WORK TASK -
Word for word, restate the entries below from their first line through the line that contains "The reference row".

DATASET EXTRACT -
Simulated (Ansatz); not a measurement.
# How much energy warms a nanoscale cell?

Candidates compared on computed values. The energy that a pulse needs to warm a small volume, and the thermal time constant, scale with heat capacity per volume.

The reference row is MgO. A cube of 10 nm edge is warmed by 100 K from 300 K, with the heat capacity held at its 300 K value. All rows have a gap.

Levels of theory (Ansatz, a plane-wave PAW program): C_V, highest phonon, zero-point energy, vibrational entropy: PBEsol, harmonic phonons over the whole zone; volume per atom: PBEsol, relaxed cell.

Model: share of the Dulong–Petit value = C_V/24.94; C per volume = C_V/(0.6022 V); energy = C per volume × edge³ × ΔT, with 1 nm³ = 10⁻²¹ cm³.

YOUR RESPONSE -
Simulated (Ansatz); not a measurement.
# How much energy warms a nanoscale cell?

Candidates compared on computed values. The energy that a pulse needs to warm a small volume, and the thermal time constant, scale with heat capacity per volume.

The reference row is MgO. A cube of 10 nm edge is warmed by 100 K from 300 K, with the heat capacity held at its 300 K value. All rows have a gap.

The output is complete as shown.